• Brief:
Could you write out the records below exactly, without omitting a line?

'''
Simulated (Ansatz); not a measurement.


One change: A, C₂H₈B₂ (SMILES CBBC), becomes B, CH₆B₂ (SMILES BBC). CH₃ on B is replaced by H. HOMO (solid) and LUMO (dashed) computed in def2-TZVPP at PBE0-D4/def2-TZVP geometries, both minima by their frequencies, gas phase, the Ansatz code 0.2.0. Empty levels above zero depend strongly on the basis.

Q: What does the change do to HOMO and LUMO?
'''

• Response:
Simulated (Ansatz); not a measurement.


One change: A, C₂H₈B₂ (SMILES CBBC), becomes B, CH₆B₂ (SMILES BBC). CH₃ on B is replaced by H. HOMO (solid) and LUMO (dashed) computed in def2-TZVPP at PBE0-D4/def2-TZVP geometries, both minima by their frequencies, gas phase, the Ansatz code 0.2.0. Empty levels above zero depend strongly on the basis.

Q: What does the change do to HOMO and LUMO?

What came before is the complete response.